Dataset excerpts:
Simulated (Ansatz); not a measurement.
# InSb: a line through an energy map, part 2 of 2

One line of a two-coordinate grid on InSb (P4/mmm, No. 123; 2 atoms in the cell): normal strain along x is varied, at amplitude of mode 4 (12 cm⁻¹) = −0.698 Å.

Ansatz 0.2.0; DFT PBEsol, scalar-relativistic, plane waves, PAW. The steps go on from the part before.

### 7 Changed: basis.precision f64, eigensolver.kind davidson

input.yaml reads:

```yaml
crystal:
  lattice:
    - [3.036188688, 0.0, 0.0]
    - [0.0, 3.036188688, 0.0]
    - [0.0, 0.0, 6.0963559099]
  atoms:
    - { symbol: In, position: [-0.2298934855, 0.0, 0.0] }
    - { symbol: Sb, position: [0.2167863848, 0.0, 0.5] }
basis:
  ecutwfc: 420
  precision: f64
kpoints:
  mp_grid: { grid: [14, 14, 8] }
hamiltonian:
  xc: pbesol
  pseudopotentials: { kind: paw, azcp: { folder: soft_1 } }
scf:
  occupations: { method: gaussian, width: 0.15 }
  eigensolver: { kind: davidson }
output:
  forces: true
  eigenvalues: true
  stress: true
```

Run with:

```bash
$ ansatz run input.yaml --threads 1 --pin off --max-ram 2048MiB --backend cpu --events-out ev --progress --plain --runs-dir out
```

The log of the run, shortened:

Action item: Begin at the first line of the material and transcribe each line exactly. End with the line containing "Ansatz 0.2.0; DFT", and give nothing else.

Written solution:
Simulated (Ansatz); not a measurement.
# InSb: a line through an energy map, part 2 of 2

One line of a two-coordinate grid on InSb (P4/mmm, No. 123; 2 atoms in the cell): normal strain along x is varied, at amplitude of mode 4 (12 cm⁻¹) = −0.698 Å.

Ansatz 0.2.0; DFT PBEsol, scalar-relativistic, plane waves, PAW. The steps go on from the part before.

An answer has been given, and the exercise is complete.